> _WORK ORDER_
In the listing below, locate the line containing "The ELF exceeds" and the line containing "Values along some". Output both of them and every line between, exactly as written, and nothing more.

> _DATASET EXTRACT_
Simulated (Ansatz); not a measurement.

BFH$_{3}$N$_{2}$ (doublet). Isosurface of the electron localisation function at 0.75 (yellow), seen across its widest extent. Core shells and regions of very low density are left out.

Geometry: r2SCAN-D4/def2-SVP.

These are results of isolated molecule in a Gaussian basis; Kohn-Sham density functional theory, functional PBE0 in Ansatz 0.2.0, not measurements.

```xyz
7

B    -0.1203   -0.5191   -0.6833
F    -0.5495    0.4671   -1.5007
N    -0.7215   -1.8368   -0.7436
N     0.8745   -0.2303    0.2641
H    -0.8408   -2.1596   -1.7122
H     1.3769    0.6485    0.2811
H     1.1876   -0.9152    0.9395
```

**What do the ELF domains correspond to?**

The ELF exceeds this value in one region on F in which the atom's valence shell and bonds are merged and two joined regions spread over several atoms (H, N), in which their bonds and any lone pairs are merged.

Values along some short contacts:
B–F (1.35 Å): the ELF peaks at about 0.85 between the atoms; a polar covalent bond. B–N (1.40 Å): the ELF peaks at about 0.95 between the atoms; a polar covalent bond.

> _ANSWER BOX_
The ELF exceeds this value in one region on F in which the atom's valence shell and bonds are merged and two joined regions spread over several atoms (H, N), in which their bonds and any lone pairs are merged.

Values along some short contacts:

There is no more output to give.